[Start of Attachment]

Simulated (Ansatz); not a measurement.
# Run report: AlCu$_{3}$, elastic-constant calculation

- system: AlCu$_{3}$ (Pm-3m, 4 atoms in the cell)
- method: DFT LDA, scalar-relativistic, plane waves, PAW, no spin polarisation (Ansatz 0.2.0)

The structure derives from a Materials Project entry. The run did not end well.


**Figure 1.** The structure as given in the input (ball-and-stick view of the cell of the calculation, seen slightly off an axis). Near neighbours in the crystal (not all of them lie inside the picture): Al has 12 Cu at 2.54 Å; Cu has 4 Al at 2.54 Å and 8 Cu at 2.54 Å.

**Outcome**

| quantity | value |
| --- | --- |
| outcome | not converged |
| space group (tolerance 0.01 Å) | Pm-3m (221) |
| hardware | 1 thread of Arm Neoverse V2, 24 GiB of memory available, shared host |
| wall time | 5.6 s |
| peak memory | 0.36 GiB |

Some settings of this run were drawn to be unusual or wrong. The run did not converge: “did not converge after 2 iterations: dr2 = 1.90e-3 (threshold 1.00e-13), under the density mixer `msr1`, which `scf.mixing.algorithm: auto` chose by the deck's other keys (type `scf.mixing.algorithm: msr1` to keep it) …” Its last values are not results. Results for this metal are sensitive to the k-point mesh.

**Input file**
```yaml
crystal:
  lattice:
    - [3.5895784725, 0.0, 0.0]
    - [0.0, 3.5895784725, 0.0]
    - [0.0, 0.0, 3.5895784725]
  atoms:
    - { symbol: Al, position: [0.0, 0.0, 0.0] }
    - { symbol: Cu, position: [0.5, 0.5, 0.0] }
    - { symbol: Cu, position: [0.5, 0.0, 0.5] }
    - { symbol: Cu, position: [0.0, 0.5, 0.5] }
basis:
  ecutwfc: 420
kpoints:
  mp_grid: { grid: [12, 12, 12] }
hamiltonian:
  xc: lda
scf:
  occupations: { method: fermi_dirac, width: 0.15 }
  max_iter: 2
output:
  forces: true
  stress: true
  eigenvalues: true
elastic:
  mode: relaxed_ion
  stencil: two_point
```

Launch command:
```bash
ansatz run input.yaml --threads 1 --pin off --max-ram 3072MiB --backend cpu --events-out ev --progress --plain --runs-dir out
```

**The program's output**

[End of Attachment]

WORK ITEM:
In this exercise, copy only the lines from the opening line of the material through the line where "- method: DFT" appears.

EXERCISE RESULT:
Simulated (Ansatz); not a measurement.
# Run report: AlCu$_{3}$, elastic-constant calculation

- system: AlCu$_{3}$ (Pm-3m, 4 atoms in the cell)
- method: DFT LDA, scalar-relativistic, plane waves, PAW, no spin polarisation (Ansatz 0.2.0)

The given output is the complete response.